BEGIN AVAILABLE DATA

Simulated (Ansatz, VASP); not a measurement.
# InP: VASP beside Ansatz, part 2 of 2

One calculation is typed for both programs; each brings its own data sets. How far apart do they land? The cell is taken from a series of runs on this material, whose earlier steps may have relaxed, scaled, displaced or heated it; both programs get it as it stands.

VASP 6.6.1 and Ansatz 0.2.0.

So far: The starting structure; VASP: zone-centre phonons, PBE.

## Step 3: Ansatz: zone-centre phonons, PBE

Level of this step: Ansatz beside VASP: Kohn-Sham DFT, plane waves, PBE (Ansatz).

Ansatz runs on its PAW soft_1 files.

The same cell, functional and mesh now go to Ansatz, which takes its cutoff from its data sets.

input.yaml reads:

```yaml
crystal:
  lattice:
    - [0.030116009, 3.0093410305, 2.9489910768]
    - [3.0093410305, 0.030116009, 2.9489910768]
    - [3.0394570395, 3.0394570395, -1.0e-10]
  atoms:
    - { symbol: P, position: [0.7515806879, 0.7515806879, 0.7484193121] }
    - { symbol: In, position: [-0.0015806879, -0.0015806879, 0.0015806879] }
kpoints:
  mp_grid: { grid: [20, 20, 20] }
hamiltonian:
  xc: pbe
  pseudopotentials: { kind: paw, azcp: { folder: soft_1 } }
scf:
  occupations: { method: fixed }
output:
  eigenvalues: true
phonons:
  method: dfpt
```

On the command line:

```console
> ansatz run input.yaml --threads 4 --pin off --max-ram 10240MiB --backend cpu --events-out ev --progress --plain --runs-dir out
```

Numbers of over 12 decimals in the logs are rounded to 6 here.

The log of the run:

END AVAILABLE DATA

§ WORK INSTRUCTION:
Would you print, exactly as written, every line above from the one holding "On the command" through the one holding "Numbers of over", with both included and no other lines?

§ EXPECTED ANSWER:
On the command line:

```console
> ansatz run input.yaml --threads 4 --pin off --max-ram 10240MiB --backend cpu --events-out ev --progress --plain --runs-dir out
```

Numbers of over 12 decimals in the logs are rounded to 6 here.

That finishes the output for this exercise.